§ DATA TO EXAMINE:
-=-=-
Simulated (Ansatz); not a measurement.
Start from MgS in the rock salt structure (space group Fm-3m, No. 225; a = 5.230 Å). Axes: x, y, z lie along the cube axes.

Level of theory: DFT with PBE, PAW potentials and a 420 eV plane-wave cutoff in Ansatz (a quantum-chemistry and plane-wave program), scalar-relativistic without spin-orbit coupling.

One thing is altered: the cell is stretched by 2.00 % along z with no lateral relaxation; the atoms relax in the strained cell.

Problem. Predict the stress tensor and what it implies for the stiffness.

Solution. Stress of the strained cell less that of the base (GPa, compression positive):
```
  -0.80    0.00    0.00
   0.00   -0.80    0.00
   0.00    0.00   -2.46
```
-=-=-

§ WORK REQUEST:
Restate the listing above in full, exactly.

§ EXPECTED ANSWER:
Simulated (Ansatz); not a measurement.
Start from MgS in the rock salt structure (space group Fm-3m, No. 225; a = 5.230 Å). Axes: x, y, z lie along the cube axes.

Level of theory: DFT with PBE, PAW potentials and a 420 eV plane-wave cutoff in Ansatz (a quantum-chemistry and plane-wave program), scalar-relativistic without spin-orbit coupling.

One thing is altered: the cell is stretched by 2.00 % along z with no lateral relaxation; the atoms relax in the strained cell.

Problem. Predict the stress tensor and what it implies for the stiffness.

Solution. Stress of the strained cell less that of the base (GPa, compression positive):
```
  -0.80    0.00    0.00
   0.00   -0.80    0.00
   0.00    0.00   -2.46
```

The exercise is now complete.